* _Assignment_:
Write out, unaltered, each line from the top of the records below down to the line where "## (1) The starting structure" appears, that line included.

* _Data shown_:
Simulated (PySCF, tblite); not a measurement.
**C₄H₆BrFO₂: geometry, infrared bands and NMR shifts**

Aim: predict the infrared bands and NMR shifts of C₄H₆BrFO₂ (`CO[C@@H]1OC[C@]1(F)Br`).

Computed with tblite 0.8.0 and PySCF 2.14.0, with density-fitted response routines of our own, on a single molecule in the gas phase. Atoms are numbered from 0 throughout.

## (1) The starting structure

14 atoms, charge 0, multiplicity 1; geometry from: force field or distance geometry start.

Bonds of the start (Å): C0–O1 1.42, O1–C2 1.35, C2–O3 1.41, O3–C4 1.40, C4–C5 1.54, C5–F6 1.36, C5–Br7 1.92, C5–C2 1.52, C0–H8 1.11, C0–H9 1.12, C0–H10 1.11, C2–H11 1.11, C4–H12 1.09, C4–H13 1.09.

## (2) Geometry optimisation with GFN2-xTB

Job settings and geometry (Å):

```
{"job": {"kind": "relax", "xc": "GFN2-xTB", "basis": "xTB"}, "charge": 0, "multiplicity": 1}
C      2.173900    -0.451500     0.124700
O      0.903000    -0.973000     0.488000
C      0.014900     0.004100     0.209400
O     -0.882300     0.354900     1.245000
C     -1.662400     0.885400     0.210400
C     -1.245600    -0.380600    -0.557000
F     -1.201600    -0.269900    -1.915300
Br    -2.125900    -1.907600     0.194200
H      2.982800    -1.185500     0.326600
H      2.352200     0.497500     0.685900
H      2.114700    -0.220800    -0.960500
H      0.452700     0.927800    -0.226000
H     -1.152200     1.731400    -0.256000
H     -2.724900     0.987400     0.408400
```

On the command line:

* _Reply_:
Simulated (PySCF, tblite); not a measurement.
**C₄H₆BrFO₂: geometry, infrared bands and NMR shifts**

Aim: predict the infrared bands and NMR shifts of C₄H₆BrFO₂ (`CO[C@@H]1OC[C@]1(F)Br`).

Computed with tblite 0.8.0 and PySCF 2.14.0, with density-fitted response routines of our own, on a single molecule in the gas phase. Atoms are numbered from 0 throughout.

## (1) The starting structure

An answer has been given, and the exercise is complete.